---- Listed entries

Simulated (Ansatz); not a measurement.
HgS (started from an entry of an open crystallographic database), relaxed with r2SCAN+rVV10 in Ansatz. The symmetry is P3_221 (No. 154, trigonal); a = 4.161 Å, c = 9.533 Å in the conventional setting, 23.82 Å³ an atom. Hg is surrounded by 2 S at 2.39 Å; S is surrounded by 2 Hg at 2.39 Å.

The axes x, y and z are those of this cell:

--------

### Work request
An accurate, complete transcription of the records above is needed.

### Problem solution
Simulated (Ansatz); not a measurement.
HgS (started from an entry of an open crystallographic database), relaxed with r2SCAN+rVV10 in Ansatz. The symmetry is P3_221 (No. 154, trigonal); a = 4.161 Å, c = 9.533 Å in the conventional setting, 23.82 Å³ an atom. Hg is surrounded by 2 S at 2.39 Å; S is surrounded by 2 Hg at 2.39 Å.

The axes x, y and z are those of this cell:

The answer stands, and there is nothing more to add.